Data records:
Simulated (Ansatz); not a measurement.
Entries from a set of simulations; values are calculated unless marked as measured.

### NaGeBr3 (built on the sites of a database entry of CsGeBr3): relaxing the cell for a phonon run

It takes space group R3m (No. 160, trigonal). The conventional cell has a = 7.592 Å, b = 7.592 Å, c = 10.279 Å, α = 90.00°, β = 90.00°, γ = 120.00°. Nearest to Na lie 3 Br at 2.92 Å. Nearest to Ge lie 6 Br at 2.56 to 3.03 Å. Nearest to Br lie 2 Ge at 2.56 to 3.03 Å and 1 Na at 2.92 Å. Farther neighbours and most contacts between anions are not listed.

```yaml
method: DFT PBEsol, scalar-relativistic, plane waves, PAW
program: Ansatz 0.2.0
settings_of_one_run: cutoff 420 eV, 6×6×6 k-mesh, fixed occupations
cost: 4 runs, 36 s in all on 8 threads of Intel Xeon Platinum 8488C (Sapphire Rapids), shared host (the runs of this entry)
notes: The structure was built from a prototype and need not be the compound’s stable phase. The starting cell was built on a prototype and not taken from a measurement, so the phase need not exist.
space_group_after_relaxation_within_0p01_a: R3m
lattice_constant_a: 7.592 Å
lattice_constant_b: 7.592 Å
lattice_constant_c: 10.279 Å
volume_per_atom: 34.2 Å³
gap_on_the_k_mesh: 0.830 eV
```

Requirement:
The reply should restate the records above in full, character for character.

Task response:
Simulated (Ansatz); not a measurement.
Entries from a set of simulations; values are calculated unless marked as measured.

### NaGeBr3 (built on the sites of a database entry of CsGeBr3): relaxing the cell for a phonon run

It takes space group R3m (No. 160, trigonal). The conventional cell has a = 7.592 Å, b = 7.592 Å, c = 10.279 Å, α = 90.00°, β = 90.00°, γ = 120.00°. Nearest to Na lie 3 Br at 2.92 Å. Nearest to Ge lie 6 Br at 2.56 to 3.03 Å. Nearest to Br lie 2 Ge at 2.56 to 3.03 Å and 1 Na at 2.92 Å. Farther neighbours and most contacts between anions are not listed.

```yaml
method: DFT PBEsol, scalar-relativistic, plane waves, PAW
program: Ansatz 0.2.0
settings_of_one_run: cutoff 420 eV, 6×6×6 k-mesh, fixed occupations
cost: 4 runs, 36 s in all on 8 threads of Intel Xeon Platinum 8488C (Sapphire Rapids), shared host (the runs of this entry)
notes: The structure was built from a prototype and need not be the compound’s stable phase. The starting cell was built on a prototype and not taken from a measurement, so the phase need not exist.
space_group_after_relaxation_within_0p01_a: R3m
lattice_constant_a: 7.592 Å
lattice_constant_b: 7.592 Å
lattice_constant_c: 10.279 Å
volume_per_atom: 34.2 Å³
gap_on_the_k_mesh: 0.830 eV
```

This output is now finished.